Segment Start: RECORD SET

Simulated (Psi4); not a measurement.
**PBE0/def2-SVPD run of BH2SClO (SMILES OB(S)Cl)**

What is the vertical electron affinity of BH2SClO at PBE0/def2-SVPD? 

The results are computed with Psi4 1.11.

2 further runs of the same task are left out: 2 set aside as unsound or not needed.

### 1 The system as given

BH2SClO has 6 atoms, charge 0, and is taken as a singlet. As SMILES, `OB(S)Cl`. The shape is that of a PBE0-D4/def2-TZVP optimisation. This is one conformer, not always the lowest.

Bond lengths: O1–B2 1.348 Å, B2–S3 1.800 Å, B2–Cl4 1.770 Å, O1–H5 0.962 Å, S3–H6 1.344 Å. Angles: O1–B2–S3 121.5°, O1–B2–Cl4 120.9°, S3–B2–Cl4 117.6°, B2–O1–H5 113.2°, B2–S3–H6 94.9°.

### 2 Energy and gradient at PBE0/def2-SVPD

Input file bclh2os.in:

Segment End: RECORD SET

**TASK ITEM:** Beginning at the line with "Bond lengths: O1–B2" and stopping after the line with "### 2 Energy and gradient at PBE0/def2-SVPD", please write out every line of the data above exactly and nothing else.

**EXERCISE ANSWER:**
Bond lengths: O1–B2 1.348 Å, B2–S3 1.800 Å, B2–Cl4 1.770 Å, O1–H5 0.962 Å, S3–H6 1.344 Å. Angles: O1–B2–S3 121.5°, O1–B2–Cl4 120.9°, S3–B2–Cl4 117.6°, B2–O1–H5 113.2°, B2–S3–H6 94.9°.

### 2 Energy and gradient at PBE0/def2-SVPD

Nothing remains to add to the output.